### Activity
Of all the lines in the entries below, give again exactly those starting at the line containing "11.64 | 0.26 |" and ending at the line containing "10.3 | 0.00 |", both ends included, and no others.

### Data
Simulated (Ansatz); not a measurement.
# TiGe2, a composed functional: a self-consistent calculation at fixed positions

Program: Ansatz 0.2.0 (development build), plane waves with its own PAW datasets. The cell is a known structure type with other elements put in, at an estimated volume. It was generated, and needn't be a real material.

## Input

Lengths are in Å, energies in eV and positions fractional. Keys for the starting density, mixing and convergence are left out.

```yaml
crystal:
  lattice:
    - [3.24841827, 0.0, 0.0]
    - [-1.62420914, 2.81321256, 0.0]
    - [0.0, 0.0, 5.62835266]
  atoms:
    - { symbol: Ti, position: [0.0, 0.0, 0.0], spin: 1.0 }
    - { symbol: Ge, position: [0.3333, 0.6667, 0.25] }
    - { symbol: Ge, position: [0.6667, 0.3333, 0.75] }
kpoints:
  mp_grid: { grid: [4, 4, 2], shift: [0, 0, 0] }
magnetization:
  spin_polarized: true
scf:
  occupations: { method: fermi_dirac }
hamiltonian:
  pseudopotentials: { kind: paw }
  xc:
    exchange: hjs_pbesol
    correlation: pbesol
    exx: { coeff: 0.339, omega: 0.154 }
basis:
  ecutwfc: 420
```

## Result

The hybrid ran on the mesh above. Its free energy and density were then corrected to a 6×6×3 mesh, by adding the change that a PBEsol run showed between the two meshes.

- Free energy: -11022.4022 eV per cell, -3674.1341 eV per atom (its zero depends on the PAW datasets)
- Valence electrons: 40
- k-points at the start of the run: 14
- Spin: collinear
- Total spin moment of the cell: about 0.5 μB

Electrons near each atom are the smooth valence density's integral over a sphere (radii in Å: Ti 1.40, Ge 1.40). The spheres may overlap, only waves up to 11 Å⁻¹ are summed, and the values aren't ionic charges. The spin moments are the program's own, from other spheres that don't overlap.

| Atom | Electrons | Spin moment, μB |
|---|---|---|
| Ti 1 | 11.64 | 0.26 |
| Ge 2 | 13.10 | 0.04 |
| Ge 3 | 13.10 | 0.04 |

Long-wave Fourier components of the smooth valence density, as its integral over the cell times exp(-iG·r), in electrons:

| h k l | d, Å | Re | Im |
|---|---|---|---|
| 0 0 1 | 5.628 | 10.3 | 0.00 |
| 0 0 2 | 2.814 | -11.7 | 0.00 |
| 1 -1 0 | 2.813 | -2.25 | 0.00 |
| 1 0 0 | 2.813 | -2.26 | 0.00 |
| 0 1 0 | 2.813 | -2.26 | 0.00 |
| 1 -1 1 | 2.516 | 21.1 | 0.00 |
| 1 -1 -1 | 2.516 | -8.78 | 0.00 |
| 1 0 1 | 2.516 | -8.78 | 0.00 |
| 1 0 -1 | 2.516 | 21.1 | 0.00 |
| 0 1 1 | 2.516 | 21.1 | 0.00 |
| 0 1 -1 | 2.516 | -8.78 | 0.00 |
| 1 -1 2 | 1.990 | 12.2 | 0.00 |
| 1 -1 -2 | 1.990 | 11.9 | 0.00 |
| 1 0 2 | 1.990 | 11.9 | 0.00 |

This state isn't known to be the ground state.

### Response area
| Ti 1 | 11.64 | 0.26 |
| Ge 2 | 13.10 | 0.04 |
| Ge 3 | 13.10 | 0.04 |

Long-wave Fourier components of the smooth valence density, as its integral over the cell times exp(-iG·r), in electrons:

| h k l | d, Å | Re | Im |
|---|---|---|---|
| 0 0 1 | 5.628 | 10.3 | 0.00 |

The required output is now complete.